— Requirement —
Restate verbatim the span of lines below between the line with "Ansatz 0.2.0; plane-wave" and the line with "A single point", including those two lines, and only that span.

— Entries provided —
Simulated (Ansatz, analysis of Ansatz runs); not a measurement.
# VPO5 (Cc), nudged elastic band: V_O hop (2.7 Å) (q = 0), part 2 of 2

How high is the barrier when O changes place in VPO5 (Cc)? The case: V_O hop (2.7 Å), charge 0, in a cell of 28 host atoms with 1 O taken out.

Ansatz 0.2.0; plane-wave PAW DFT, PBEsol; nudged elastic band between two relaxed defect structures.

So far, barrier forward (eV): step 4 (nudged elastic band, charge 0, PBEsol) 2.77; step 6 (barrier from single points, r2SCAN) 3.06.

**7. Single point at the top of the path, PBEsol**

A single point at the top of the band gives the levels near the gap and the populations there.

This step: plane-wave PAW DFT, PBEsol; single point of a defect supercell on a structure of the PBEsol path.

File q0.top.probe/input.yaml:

— Task output —
Ansatz 0.2.0; plane-wave PAW DFT, PBEsol; nudged elastic band between two relaxed defect structures.

So far, barrier forward (eV): step 4 (nudged elastic band, charge 0, PBEsol) 2.77; step 6 (barrier from single points, r2SCAN) 3.06.

**7. Single point at the top of the path, PBEsol**

A single point at the top of the band gives the levels near the gap and the populations there.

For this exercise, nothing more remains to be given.